**WORK TASK**
For the listing that follows, give again exactly the lines from the one with "# 2,2-dimethylbutanenitrile (C₆H₁₁N): NMR" to the one with "Method: TDDFT wB97X-D/def2-SVPD, vertical, gas", including both.

EXTRACTED RECORDS below:

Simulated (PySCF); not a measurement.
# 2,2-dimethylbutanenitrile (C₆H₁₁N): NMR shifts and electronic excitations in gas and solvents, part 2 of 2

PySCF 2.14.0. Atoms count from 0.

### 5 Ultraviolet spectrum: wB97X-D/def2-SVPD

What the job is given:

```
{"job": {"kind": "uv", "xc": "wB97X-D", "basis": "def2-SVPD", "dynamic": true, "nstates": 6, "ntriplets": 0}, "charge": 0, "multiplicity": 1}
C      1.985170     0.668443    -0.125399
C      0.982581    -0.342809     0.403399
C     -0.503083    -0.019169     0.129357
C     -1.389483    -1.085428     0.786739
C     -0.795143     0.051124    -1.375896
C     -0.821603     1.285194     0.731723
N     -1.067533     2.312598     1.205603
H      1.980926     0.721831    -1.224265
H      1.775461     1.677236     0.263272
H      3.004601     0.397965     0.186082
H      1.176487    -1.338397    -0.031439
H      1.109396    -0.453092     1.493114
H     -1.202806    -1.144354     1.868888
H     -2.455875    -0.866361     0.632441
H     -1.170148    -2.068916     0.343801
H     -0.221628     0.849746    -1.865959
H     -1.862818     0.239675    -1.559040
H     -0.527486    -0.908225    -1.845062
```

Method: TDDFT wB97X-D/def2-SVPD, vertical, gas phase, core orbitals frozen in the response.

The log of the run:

End of EXTRACTED RECORDS.

**ANSWER SECTION**
# 2,2-dimethylbutanenitrile (C₆H₁₁N): NMR shifts and electronic excitations in gas and solvents, part 2 of 2

PySCF 2.14.0. Atoms count from 0.

### 5 Ultraviolet spectrum: wB97X-D/def2-SVPD

What the job is given:

```
{"job": {"kind": "uv", "xc": "wB97X-D", "basis": "def2-SVPD", "dynamic": true, "nstates": 6, "ntriplets": 0}, "charge": 0, "multiplicity": 1}
C      1.985170     0.668443    -0.125399
C      0.982581    -0.342809     0.403399
C     -0.503083    -0.019169     0.129357
C     -1.389483    -1.085428     0.786739
C     -0.795143     0.051124    -1.375896
C     -0.821603     1.285194     0.731723
N     -1.067533     2.312598     1.205603
H      1.980926     0.721831    -1.224265
H      1.775461     1.677236     0.263272
H      3.004601     0.397965     0.186082
H      1.176487    -1.338397    -0.031439
H      1.109396    -0.453092     1.493114
H     -1.202806    -1.144354     1.868888
H     -2.455875    -0.866361     0.632441
H     -1.170148    -2.068916     0.343801
H     -0.221628     0.849746    -1.865959
H     -1.862818     0.239675    -1.559040
H     -0.527486    -0.908225    -1.845062
```

Method: TDDFT wB97X-D/def2-SVPD, vertical, gas phase, core orbitals frozen in the response.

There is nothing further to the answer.